**Task item**
Everything in the listing should be restated word for word.

**Material shown**
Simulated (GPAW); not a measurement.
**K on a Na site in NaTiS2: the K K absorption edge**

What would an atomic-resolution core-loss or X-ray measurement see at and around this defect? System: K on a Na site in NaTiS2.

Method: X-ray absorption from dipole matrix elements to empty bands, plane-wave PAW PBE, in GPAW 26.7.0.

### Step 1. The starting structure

**Response**
Simulated (GPAW); not a measurement.
**K on a Na site in NaTiS2: the K K absorption edge**

What would an atomic-resolution core-loss or X-ray measurement see at and around this defect? System: K on a Na site in NaTiS2.

Method: X-ray absorption from dipole matrix elements to empty bands, plane-wave PAW PBE, in GPAW 26.7.0.

### Step 1. The starting structure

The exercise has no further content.